Supplied information
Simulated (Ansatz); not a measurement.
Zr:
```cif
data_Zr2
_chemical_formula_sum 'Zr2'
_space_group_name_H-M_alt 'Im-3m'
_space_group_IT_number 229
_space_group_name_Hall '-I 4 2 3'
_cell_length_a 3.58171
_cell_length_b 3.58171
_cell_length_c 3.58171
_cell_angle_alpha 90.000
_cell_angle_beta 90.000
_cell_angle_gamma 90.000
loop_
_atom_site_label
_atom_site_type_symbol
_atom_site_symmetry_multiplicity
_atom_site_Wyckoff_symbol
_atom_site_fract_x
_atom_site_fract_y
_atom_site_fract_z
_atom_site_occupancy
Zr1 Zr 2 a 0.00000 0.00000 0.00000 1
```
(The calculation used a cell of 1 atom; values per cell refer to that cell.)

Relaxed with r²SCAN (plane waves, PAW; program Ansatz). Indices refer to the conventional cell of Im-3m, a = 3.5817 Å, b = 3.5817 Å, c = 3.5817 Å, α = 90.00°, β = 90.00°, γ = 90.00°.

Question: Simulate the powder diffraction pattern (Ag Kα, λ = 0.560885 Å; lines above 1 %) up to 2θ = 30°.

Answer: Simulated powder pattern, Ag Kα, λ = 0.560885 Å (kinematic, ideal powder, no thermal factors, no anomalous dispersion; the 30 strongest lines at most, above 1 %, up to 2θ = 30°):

Work item
Nothing in the records above may be left out when you repeat them exactly.

Exercise solution
Simulated (Ansatz); not a measurement.
Zr:
```cif
data_Zr2
_chemical_formula_sum 'Zr2'
_space_group_name_H-M_alt 'Im-3m'
_space_group_IT_number 229
_space_group_name_Hall '-I 4 2 3'
_cell_length_a 3.58171
_cell_length_b 3.58171
_cell_length_c 3.58171
_cell_angle_alpha 90.000
_cell_angle_beta 90.000
_cell_angle_gamma 90.000
loop_
_atom_site_label
_atom_site_type_symbol
_atom_site_symmetry_multiplicity
_atom_site_Wyckoff_symbol
_atom_site_fract_x
_atom_site_fract_y
_atom_site_fract_z
_atom_site_occupancy
Zr1 Zr 2 a 0.00000 0.00000 0.00000 1
```
(The calculation used a cell of 1 atom; values per cell refer to that cell.)

Relaxed with r²SCAN (plane waves, PAW; program Ansatz). Indices refer to the conventional cell of Im-3m, a = 3.5817 Å, b = 3.5817 Å, c = 3.5817 Å, α = 90.00°, β = 90.00°, γ = 90.00°.

Question: Simulate the powder diffraction pattern (Ag Kα, λ = 0.560885 Å; lines above 1 %) up to 2θ = 30°.

Answer: Simulated powder pattern, Ag Kα, λ = 0.560885 Å (kinematic, ideal powder, no thermal factors, no anomalous dispersion; the 30 strongest lines at most, above 1 %, up to 2θ = 30°):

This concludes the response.